§ **DATA FOR REVIEW**
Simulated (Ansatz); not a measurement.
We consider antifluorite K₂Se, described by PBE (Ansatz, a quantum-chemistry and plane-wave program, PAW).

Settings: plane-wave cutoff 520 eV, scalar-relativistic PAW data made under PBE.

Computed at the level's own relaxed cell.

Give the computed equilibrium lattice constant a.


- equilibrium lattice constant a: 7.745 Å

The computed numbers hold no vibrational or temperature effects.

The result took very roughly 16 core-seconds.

§ **REQUIRED ACTION**
Copy the records above faithfully. Begin at their first line, end at the line containing "Give the computed", and include nothing else.

§ **ANSWER SPACE**
Simulated (Ansatz); not a measurement.
We consider antifluorite K₂Se, described by PBE (Ansatz, a quantum-chemistry and plane-wave program, PAW).

Settings: plane-wave cutoff 520 eV, scalar-relativistic PAW data made under PBE.

Computed at the level's own relaxed cell.

Give the computed equilibrium lattice constant a.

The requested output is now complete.